Supplied data:
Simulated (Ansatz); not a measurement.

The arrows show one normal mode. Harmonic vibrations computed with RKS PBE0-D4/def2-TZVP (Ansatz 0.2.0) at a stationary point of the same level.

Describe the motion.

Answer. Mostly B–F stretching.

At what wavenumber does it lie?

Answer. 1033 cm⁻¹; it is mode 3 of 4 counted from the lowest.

Exercise: Exactly as given, repeat each line above.

Answer section:
Simulated (Ansatz); not a measurement.

The arrows show one normal mode. Harmonic vibrations computed with RKS PBE0-D4/def2-TZVP (Ansatz 0.2.0) at a stationary point of the same level.

Describe the motion.

Answer. Mostly B–F stretching.

At what wavenumber does it lie?

Answer. 1033 cm⁻¹; it is mode 3 of 4 counted from the lowest.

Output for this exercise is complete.